■ **Record excerpts**:
===
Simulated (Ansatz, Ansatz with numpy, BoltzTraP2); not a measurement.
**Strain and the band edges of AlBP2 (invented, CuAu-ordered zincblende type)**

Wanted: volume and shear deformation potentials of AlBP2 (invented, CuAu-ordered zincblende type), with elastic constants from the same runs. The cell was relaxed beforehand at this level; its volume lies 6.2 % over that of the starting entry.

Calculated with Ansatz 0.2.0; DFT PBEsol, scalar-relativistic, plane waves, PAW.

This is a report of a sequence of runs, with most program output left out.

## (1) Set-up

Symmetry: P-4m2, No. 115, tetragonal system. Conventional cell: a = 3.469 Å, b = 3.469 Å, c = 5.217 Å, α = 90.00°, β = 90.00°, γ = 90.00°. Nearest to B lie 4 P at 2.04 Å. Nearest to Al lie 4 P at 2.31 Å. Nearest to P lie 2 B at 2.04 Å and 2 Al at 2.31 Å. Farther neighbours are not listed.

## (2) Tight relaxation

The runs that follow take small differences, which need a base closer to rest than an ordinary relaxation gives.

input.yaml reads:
===

■ **Brief**: Word for word, reproduce the listing from its first line through the line that has "Calculated with Ansatz" in it, and go no further.

■ **Expected answer**:
Simulated (Ansatz, Ansatz with numpy, BoltzTraP2); not a measurement.
**Strain and the band edges of AlBP2 (invented, CuAu-ordered zincblende type)**

Wanted: volume and shear deformation potentials of AlBP2 (invented, CuAu-ordered zincblende type), with elastic constants from the same runs. The cell was relaxed beforehand at this level; its volume lies 6.2 % over that of the starting entry.

Calculated with Ansatz 0.2.0; DFT PBEsol, scalar-relativistic, plane waves, PAW.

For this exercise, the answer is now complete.